(Material provided)
● ● ● ● ●
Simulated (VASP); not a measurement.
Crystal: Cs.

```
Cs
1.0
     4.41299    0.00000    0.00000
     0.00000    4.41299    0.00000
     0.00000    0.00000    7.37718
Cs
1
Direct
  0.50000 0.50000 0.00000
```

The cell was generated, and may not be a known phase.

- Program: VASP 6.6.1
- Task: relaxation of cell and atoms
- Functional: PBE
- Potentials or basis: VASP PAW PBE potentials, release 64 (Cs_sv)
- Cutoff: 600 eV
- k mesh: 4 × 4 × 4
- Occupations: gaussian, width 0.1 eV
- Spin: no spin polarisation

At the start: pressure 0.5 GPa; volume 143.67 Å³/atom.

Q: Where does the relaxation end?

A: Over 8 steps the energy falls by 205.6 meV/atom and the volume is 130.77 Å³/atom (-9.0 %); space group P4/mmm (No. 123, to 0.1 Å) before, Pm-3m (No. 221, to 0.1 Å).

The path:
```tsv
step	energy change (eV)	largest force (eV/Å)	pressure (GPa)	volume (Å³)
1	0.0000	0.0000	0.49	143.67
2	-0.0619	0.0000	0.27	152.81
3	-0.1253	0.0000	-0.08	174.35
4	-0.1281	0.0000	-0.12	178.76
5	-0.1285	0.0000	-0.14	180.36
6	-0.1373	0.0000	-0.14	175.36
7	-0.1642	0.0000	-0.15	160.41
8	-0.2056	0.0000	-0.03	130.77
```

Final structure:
● ● ● ● ●

(Work instruction)
Every line from the top of the material through the line containing "- Program: VASP 6.6.1" must be transcribed exactly, and no other line may appear.

(Exercise answer)
Simulated (VASP); not a measurement.
Crystal: Cs.

```
Cs
1.0
     4.41299    0.00000    0.00000
     0.00000    4.41299    0.00000
     0.00000    0.00000    7.37718
Cs
1
Direct
  0.50000 0.50000 0.00000
```

The cell was generated, and may not be a known phase.

- Program: VASP 6.6.1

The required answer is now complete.